◆ **Work request**
Lines from the top of the entries through the line that has "## (1) Set-up" must be duplicated exactly, and no others.

◆ **Given records**
----------

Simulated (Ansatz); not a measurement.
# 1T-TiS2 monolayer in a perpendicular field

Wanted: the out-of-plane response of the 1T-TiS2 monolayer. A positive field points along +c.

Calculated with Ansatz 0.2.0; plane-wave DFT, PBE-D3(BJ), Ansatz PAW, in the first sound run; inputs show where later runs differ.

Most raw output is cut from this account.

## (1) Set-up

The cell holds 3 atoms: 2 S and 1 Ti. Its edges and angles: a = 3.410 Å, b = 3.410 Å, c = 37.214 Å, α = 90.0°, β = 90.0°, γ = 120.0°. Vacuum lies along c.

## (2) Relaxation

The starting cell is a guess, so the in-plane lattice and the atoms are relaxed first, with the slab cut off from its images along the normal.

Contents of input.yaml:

----------

◆ **Written response**
Simulated (Ansatz); not a measurement.
# 1T-TiS2 monolayer in a perpendicular field

Wanted: the out-of-plane response of the 1T-TiS2 monolayer. A positive field points along +c.

Calculated with Ansatz 0.2.0; plane-wave DFT, PBE-D3(BJ), Ansatz PAW, in the first sound run; inputs show where later runs differ.

Most raw output is cut from this account.

## (1) Set-up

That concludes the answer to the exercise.